## Data:
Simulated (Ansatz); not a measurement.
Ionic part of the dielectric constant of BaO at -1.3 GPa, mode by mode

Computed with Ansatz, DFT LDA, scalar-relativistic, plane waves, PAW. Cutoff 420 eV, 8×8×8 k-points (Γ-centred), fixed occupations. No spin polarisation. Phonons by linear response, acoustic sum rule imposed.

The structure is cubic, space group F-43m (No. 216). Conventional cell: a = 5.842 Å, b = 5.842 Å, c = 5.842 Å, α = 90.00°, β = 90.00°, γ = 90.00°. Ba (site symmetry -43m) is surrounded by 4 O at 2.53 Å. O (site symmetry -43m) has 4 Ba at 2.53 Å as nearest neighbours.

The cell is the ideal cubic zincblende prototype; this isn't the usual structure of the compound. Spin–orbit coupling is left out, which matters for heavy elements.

## Assignment:
Return the listing word for word.

## Answer section:
Simulated (Ansatz); not a measurement.
Ionic part of the dielectric constant of BaO at -1.3 GPa, mode by mode

Computed with Ansatz, DFT LDA, scalar-relativistic, plane waves, PAW. Cutoff 420 eV, 8×8×8 k-points (Γ-centred), fixed occupations. No spin polarisation. Phonons by linear response, acoustic sum rule imposed.

The structure is cubic, space group F-43m (No. 216). Conventional cell: a = 5.842 Å, b = 5.842 Å, c = 5.842 Å, α = 90.00°, β = 90.00°, γ = 90.00°. Ba (site symmetry -43m) is surrounded by 4 O at 2.53 Å. O (site symmetry -43m) has 4 Ba at 2.53 Å as nearest neighbours.

The cell is the ideal cubic zincblende prototype; this isn't the usual structure of the compound. Spin–orbit coupling is left out, which matters for heavy elements.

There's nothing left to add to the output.